Required action = Return all of the lines below exactly as they are.

Record set =
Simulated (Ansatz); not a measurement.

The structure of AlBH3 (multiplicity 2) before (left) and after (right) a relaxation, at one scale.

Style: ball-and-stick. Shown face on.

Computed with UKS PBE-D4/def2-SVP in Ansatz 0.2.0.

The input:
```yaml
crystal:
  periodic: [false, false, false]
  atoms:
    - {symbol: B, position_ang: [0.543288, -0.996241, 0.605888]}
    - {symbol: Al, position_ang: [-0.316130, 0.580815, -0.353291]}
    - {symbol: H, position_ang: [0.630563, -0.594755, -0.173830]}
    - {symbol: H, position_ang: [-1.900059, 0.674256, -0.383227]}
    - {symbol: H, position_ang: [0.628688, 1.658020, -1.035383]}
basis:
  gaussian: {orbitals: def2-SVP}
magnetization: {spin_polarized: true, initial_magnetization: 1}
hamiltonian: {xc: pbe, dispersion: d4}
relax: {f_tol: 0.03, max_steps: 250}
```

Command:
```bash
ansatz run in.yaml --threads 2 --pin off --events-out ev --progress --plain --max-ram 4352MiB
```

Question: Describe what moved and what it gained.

Task result =
Simulated (Ansatz); not a measurement.

The structure of AlBH3 (multiplicity 2) before (left) and after (right) a relaxation, at one scale.

Style: ball-and-stick. Shown face on.

Computed with UKS PBE-D4/def2-SVP in Ansatz 0.2.0.

The input:
```yaml
crystal:
  periodic: [false, false, false]
  atoms:
    - {symbol: B, position_ang: [0.543288, -0.996241, 0.605888]}
    - {symbol: Al, position_ang: [-0.316130, 0.580815, -0.353291]}
    - {symbol: H, position_ang: [0.630563, -0.594755, -0.173830]}
    - {symbol: H, position_ang: [-1.900059, 0.674256, -0.383227]}
    - {symbol: H, position_ang: [0.628688, 1.658020, -1.035383]}
basis:
  gaussian: {orbitals: def2-SVP}
magnetization: {spin_polarized: true, initial_magnetization: 1}
hamiltonian: {xc: pbe, dispersion: d4}
relax: {f_tol: 0.03, max_steps: 250}
```

Command:
```bash
ansatz run in.yaml --threads 2 --pin off --events-out ev --progress --plain --max-ram 4352MiB
```

Question: Describe what moved and what it gained.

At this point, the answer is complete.